_ACTION ITEM_
All lines before the one containing "HOMO energy (Kohn–Sham orbital).**", plus that line itself, are to be printed exactly as they appear below.

_DATA EXTRACTS_
*****

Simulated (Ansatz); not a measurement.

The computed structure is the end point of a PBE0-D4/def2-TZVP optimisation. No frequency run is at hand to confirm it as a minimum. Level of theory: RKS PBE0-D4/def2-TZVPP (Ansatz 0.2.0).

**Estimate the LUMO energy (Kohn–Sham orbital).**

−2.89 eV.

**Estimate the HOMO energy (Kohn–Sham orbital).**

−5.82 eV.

*****

_EXERCISE RESULT_
Simulated (Ansatz); not a measurement.

The computed structure is the end point of a PBE0-D4/def2-TZVP optimisation. No frequency run is at hand to confirm it as a minimum. Level of theory: RKS PBE0-D4/def2-TZVPP (Ansatz 0.2.0).

**Estimate the LUMO energy (Kohn–Sham orbital).**

−2.89 eV.

**Estimate the HOMO energy (Kohn–Sham orbital).**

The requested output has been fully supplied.